###

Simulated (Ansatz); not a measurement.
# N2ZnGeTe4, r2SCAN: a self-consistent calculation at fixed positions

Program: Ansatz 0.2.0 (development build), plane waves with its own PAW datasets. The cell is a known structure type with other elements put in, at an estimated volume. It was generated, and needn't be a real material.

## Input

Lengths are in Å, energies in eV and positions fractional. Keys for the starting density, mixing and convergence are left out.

###

Working from the material above, retype it in its entirety without change.

### Written answer
Simulated (Ansatz); not a measurement.
# N2ZnGeTe4, r2SCAN: a self-consistent calculation at fixed positions

Program: Ansatz 0.2.0 (development build), plane waves with its own PAW datasets. The cell is a known structure type with other elements put in, at an estimated volume. It was generated, and needn't be a real material.

## Input

Lengths are in Å, energies in eV and positions fractional. Keys for the starting density, mixing and convergence are left out.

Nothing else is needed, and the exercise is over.